Assigned task - With the first line below as the start and the line containing "Wanted: eigenvalues, radial" as the end, copy every line between them exactly, ends included.

Given records -
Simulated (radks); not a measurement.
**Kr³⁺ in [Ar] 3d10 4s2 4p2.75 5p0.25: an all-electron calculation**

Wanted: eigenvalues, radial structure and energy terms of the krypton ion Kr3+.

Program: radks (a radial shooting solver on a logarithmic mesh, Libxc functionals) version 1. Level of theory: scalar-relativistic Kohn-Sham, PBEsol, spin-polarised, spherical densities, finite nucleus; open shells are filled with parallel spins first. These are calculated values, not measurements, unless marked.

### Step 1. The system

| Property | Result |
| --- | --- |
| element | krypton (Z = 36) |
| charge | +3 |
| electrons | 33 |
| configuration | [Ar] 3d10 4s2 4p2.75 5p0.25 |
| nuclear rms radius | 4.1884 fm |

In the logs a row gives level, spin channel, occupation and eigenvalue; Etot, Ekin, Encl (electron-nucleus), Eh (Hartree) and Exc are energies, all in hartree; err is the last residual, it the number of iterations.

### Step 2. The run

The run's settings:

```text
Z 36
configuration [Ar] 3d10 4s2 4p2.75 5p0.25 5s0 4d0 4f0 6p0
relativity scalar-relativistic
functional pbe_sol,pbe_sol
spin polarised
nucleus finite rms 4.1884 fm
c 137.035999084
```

Your solution -
Simulated (radks); not a measurement.
**Kr³⁺ in [Ar] 3d10 4s2 4p2.75 5p0.25: an all-electron calculation**

Wanted: eigenvalues, radial structure and energy terms of the krypton ion Kr3+.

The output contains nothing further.